+++

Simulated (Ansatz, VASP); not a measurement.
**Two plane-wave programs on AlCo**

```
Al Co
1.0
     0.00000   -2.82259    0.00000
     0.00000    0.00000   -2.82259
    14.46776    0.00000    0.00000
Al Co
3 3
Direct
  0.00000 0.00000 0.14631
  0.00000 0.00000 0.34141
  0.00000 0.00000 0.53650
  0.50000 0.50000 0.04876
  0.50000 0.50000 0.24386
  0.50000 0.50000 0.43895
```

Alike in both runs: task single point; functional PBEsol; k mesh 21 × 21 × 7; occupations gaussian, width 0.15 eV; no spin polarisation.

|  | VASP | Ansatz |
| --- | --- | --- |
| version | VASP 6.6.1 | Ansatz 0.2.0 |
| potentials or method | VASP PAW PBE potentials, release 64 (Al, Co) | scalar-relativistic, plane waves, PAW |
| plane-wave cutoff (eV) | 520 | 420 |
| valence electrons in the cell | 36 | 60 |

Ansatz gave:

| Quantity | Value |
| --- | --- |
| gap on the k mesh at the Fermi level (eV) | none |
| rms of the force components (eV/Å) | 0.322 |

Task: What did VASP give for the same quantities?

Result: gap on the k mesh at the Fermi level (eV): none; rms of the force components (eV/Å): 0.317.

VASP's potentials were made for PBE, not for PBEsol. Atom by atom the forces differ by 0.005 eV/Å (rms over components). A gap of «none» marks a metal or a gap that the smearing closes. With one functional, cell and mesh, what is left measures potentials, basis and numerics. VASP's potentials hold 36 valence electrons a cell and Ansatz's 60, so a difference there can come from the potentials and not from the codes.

+++

## Required action
Please give the records again exactly as they are.

## Answer box
Simulated (Ansatz, VASP); not a measurement.
**Two plane-wave programs on AlCo**

```
Al Co
1.0
     0.00000   -2.82259    0.00000
     0.00000    0.00000   -2.82259
    14.46776    0.00000    0.00000
Al Co
3 3
Direct
  0.00000 0.00000 0.14631
  0.00000 0.00000 0.34141
  0.00000 0.00000 0.53650
  0.50000 0.50000 0.04876
  0.50000 0.50000 0.24386
  0.50000 0.50000 0.43895
```

Alike in both runs: task single point; functional PBEsol; k mesh 21 × 21 × 7; occupations gaussian, width 0.15 eV; no spin polarisation.

|  | VASP | Ansatz |
| --- | --- | --- |
| version | VASP 6.6.1 | Ansatz 0.2.0 |
| potentials or method | VASP PAW PBE potentials, release 64 (Al, Co) | scalar-relativistic, plane waves, PAW |
| plane-wave cutoff (eV) | 520 | 420 |
| valence electrons in the cell | 36 | 60 |

Ansatz gave:

| Quantity | Value |
| --- | --- |
| gap on the k mesh at the Fermi level (eV) | none |
| rms of the force components (eV/Å) | 0.322 |

Task: What did VASP give for the same quantities?

Result: gap on the k mesh at the Fermi level (eV): none; rms of the force components (eV/Å): 0.317.

VASP's potentials were made for PBE, not for PBEsol. Atom by atom the forces differ by 0.005 eV/Å (rms over components). A gap of «none» marks a metal or a gap that the smearing closes. With one functional, cell and mesh, what is left measures potentials, basis and numerics. VASP's potentials hold 36 valence electrons a cell and Ansatz's 60, so a difference there can come from the potentials and not from the codes.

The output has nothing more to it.